REQUIRED ACTION. Your reply should reproduce each record precisely as written.

SUPPLIED INFORMATION.
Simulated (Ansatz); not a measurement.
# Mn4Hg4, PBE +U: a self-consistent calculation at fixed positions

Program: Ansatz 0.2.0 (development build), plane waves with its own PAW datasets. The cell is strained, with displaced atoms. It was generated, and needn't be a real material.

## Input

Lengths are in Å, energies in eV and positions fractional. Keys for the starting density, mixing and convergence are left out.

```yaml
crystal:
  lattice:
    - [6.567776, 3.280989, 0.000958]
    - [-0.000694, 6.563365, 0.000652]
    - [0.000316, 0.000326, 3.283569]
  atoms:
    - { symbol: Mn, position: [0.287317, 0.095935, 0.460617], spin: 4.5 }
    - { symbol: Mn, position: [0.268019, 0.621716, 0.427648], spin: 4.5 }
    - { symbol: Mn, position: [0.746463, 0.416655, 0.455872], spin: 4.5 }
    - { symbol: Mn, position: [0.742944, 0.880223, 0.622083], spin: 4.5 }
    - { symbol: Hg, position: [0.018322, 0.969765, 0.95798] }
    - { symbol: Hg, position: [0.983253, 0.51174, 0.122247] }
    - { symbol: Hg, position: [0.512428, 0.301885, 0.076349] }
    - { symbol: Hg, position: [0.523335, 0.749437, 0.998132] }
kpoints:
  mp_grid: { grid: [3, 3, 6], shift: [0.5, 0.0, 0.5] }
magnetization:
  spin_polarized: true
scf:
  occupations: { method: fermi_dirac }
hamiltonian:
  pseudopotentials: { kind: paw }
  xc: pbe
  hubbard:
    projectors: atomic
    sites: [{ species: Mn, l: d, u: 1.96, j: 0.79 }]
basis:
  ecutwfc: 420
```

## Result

YOUR RESPONSE.
Simulated (Ansatz); not a measurement.
# Mn4Hg4, PBE +U: a self-consistent calculation at fixed positions

Program: Ansatz 0.2.0 (development build), plane waves with its own PAW datasets. The cell is strained, with displaced atoms. It was generated, and needn't be a real material.

## Input

Lengths are in Å, energies in eV and positions fractional. Keys for the starting density, mixing and convergence are left out.

```yaml
crystal:
  lattice:
    - [6.567776, 3.280989, 0.000958]
    - [-0.000694, 6.563365, 0.000652]
    - [0.000316, 0.000326, 3.283569]
  atoms:
    - { symbol: Mn, position: [0.287317, 0.095935, 0.460617], spin: 4.5 }
    - { symbol: Mn, position: [0.268019, 0.621716, 0.427648], spin: 4.5 }
    - { symbol: Mn, position: [0.746463, 0.416655, 0.455872], spin: 4.5 }
    - { symbol: Mn, position: [0.742944, 0.880223, 0.622083], spin: 4.5 }
    - { symbol: Hg, position: [0.018322, 0.969765, 0.95798] }
    - { symbol: Hg, position: [0.983253, 0.51174, 0.122247] }
    - { symbol: Hg, position: [0.512428, 0.301885, 0.076349] }
    - { symbol: Hg, position: [0.523335, 0.749437, 0.998132] }
kpoints:
  mp_grid: { grid: [3, 3, 6], shift: [0.5, 0.0, 0.5] }
magnetization:
  spin_polarized: true
scf:
  occupations: { method: fermi_dirac }
hamiltonian:
  pseudopotentials: { kind: paw }
  xc: pbe
  hubbard:
    projectors: atomic
    sites: [{ species: Mn, l: d, u: 1.96, j: 0.79 }]
basis:
  ecutwfc: 420
```

## Result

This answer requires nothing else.